> **Assignment**
Return every line of the data below, exactly.

####################
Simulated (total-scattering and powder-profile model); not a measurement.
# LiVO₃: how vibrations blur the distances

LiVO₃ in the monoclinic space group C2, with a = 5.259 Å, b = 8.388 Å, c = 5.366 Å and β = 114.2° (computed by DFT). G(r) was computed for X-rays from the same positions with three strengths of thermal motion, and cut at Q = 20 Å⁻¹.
####################

> **Exercise result**
Simulated (total-scattering and powder-profile model); not a measurement.
# LiVO₃: how vibrations blur the distances

LiVO₃ in the monoclinic space group C2, with a = 5.259 Å, b = 8.388 Å, c = 5.366 Å and β = 114.2° (computed by DFT). G(r) was computed for X-rays from the same positions with three strengths of thermal motion, and cut at Q = 20 Å⁻¹.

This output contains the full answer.